▶ [TASK ITEM] Below are some records; output all of them exactly.

[Start of section]

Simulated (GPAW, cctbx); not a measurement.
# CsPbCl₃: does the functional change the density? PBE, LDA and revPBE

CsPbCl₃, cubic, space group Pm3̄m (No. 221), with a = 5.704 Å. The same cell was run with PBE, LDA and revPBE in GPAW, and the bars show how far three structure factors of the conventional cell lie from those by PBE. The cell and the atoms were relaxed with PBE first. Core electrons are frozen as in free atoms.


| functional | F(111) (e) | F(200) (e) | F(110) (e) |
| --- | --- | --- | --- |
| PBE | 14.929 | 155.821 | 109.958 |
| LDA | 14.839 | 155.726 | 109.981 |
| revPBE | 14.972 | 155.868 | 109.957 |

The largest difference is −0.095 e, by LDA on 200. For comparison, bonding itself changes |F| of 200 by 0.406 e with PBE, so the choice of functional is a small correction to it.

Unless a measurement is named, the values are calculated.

[End of section]

▶ [RESPONSE AREA]
Simulated (GPAW, cctbx); not a measurement.
# CsPbCl₃: does the functional change the density? PBE, LDA and revPBE

CsPbCl₃, cubic, space group Pm3̄m (No. 221), with a = 5.704 Å. The same cell was run with PBE, LDA and revPBE in GPAW, and the bars show how far three structure factors of the conventional cell lie from those by PBE. The cell and the atoms were relaxed with PBE first. Core electrons are frozen as in free atoms.


| functional | F(111) (e) | F(200) (e) | F(110) (e) |
| --- | --- | --- | --- |
| PBE | 14.929 | 155.821 | 109.958 |
| LDA | 14.839 | 155.726 | 109.981 |
| revPBE | 14.972 | 155.868 | 109.957 |

The largest difference is −0.095 e, by LDA on 200. For comparison, bonding itself changes |F| of 200 by 0.406 e with PBE, so the choice of functional is a small correction to it.

Unless a measurement is named, the values are calculated.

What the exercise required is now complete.